INFORMATION GIVEN:
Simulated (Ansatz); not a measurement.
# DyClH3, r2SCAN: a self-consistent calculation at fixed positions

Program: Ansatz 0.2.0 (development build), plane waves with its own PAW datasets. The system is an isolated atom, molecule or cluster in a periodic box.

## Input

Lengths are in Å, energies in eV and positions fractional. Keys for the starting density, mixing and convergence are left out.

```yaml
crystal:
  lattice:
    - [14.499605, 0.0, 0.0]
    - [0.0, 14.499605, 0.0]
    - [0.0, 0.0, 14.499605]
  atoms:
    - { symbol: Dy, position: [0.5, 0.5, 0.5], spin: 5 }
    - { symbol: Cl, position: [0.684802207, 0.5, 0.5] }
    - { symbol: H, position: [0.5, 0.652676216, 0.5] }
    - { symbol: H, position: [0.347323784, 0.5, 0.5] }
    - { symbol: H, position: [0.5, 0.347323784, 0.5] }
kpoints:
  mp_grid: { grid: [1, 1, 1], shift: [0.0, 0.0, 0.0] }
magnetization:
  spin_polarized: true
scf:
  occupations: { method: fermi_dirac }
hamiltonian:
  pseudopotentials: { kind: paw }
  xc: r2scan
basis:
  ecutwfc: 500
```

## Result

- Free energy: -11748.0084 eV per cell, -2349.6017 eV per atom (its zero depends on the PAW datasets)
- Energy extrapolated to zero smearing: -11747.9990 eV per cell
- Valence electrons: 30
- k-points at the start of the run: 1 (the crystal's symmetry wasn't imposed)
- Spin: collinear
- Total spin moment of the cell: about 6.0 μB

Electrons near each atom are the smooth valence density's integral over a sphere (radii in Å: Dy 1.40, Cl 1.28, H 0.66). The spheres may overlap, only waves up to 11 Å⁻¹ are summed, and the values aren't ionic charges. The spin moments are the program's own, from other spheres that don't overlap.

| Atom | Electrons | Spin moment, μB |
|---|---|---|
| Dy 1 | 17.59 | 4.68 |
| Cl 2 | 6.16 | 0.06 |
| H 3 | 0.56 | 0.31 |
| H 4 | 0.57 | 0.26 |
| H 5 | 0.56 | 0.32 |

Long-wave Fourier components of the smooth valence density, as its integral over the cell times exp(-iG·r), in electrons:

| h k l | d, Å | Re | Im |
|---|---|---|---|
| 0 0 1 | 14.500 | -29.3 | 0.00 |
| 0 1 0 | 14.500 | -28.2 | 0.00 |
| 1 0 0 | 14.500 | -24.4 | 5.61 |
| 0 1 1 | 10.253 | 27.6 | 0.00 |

EXERCISE:
Each line from the top of the data, up to and including the line that contains "-24.4 | 5.61 |", should be set down exactly.

WRITTEN SOLUTION:
Simulated (Ansatz); not a measurement.
# DyClH3, r2SCAN: a self-consistent calculation at fixed positions

Program: Ansatz 0.2.0 (development build), plane waves with its own PAW datasets. The system is an isolated atom, molecule or cluster in a periodic box.

## Input

Lengths are in Å, energies in eV and positions fractional. Keys for the starting density, mixing and convergence are left out.

```yaml
crystal:
  lattice:
    - [14.499605, 0.0, 0.0]
    - [0.0, 14.499605, 0.0]
    - [0.0, 0.0, 14.499605]
  atoms:
    - { symbol: Dy, position: [0.5, 0.5, 0.5], spin: 5 }
    - { symbol: Cl, position: [0.684802207, 0.5, 0.5] }
    - { symbol: H, position: [0.5, 0.652676216, 0.5] }
    - { symbol: H, position: [0.347323784, 0.5, 0.5] }
    - { symbol: H, position: [0.5, 0.347323784, 0.5] }
kpoints:
  mp_grid: { grid: [1, 1, 1], shift: [0.0, 0.0, 0.0] }
magnetization:
  spin_polarized: true
scf:
  occupations: { method: fermi_dirac }
hamiltonian:
  pseudopotentials: { kind: paw }
  xc: r2scan
basis:
  ecutwfc: 500
```

## Result

- Free energy: -11748.0084 eV per cell, -2349.6017 eV per atom (its zero depends on the PAW datasets)
- Energy extrapolated to zero smearing: -11747.9990 eV per cell
- Valence electrons: 30
- k-points at the start of the run: 1 (the crystal's symmetry wasn't imposed)
- Spin: collinear
- Total spin moment of the cell: about 6.0 μB

Electrons near each atom are the smooth valence density's integral over a sphere (radii in Å: Dy 1.40, Cl 1.28, H 0.66). The spheres may overlap, only waves up to 11 Å⁻¹ are summed, and the values aren't ionic charges. The spin moments are the program's own, from other spheres that don't overlap.

| Atom | Electrons | Spin moment, μB |
|---|---|---|
| Dy 1 | 17.59 | 4.68 |
| Cl 2 | 6.16 | 0.06 |
| H 3 | 0.56 | 0.31 |
| H 4 | 0.57 | 0.26 |
| H 5 | 0.56 | 0.32 |

Long-wave Fourier components of the smooth valence density, as its integral over the cell times exp(-iG·r), in electrons:

| h k l | d, Å | Re | Im |
|---|---|---|---|
| 0 0 1 | 14.500 | -29.3 | 0.00 |
| 0 1 0 | 14.500 | -28.2 | 0.00 |
| 1 0 0 | 14.500 | -24.4 | 5.61 |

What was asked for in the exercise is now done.